ASSIGNED TASK :: Each line from the opening of the listing below through the line that contains "Wanted: the error" is to be output exactly as written.

DATASET EXCERPTS ::
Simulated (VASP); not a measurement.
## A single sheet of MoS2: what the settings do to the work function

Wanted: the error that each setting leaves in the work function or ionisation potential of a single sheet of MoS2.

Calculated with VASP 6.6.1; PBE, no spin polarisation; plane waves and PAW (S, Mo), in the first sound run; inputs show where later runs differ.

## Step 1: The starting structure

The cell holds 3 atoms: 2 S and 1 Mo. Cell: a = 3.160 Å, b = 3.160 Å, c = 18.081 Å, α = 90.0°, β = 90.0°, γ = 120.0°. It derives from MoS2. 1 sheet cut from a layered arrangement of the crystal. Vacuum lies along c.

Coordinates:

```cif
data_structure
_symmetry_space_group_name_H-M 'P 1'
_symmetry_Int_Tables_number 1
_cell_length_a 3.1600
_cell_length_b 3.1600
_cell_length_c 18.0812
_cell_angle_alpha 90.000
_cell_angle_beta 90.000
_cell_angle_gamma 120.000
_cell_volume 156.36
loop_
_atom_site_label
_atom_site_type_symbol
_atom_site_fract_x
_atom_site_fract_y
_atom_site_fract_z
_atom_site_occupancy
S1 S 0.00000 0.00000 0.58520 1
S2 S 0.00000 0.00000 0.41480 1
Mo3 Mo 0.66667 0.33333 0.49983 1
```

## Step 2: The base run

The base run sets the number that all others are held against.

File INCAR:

TASK RESULT ::
Simulated (VASP); not a measurement.
## A single sheet of MoS2: what the settings do to the work function

Wanted: the error that each setting leaves in the work function or ionisation potential of a single sheet of MoS2.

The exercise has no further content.